→ **REQUIREMENT**
Find the line in the entries below that contains "states of Ag3Sb**". Repeat it exactly, and every line after it through the line that contains "The runs use".

Top of INFORMATION
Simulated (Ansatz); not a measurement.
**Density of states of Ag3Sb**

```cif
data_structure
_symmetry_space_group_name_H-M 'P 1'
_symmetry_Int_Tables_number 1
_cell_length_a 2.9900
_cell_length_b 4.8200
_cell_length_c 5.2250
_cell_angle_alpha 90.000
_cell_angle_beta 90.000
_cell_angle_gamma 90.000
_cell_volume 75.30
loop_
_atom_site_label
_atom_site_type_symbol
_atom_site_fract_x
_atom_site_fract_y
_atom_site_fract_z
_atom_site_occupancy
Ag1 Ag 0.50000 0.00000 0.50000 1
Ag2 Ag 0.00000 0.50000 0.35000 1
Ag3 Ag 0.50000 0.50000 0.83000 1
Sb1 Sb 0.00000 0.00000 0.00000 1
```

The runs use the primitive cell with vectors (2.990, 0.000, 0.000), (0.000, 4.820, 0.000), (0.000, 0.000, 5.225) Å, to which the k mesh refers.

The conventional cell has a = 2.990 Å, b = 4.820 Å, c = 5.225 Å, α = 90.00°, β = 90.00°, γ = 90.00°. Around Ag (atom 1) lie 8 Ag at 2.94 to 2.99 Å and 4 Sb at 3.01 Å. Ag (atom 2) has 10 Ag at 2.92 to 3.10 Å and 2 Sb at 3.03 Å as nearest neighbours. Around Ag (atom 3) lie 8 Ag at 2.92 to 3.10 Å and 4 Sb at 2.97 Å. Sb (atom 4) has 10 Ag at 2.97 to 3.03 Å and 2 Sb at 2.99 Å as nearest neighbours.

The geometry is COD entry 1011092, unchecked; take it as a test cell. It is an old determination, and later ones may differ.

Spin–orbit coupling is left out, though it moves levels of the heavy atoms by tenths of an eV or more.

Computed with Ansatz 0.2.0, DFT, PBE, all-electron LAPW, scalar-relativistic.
Bottom of INFORMATION

→ **EXERCISE OUTPUT**
**Density of states of Ag3Sb**

```cif
data_structure
_symmetry_space_group_name_H-M 'P 1'
_symmetry_Int_Tables_number 1
_cell_length_a 2.9900
_cell_length_b 4.8200
_cell_length_c 5.2250
_cell_angle_alpha 90.000
_cell_angle_beta 90.000
_cell_angle_gamma 90.000
_cell_volume 75.30
loop_
_atom_site_label
_atom_site_type_symbol
_atom_site_fract_x
_atom_site_fract_y
_atom_site_fract_z
_atom_site_occupancy
Ag1 Ag 0.50000 0.00000 0.50000 1
Ag2 Ag 0.00000 0.50000 0.35000 1
Ag3 Ag 0.50000 0.50000 0.83000 1
Sb1 Sb 0.00000 0.00000 0.00000 1
```

The runs use the primitive cell with vectors (2.990, 0.000, 0.000), (0.000, 4.820, 0.000), (0.000, 0.000, 5.225) Å, to which the k mesh refers.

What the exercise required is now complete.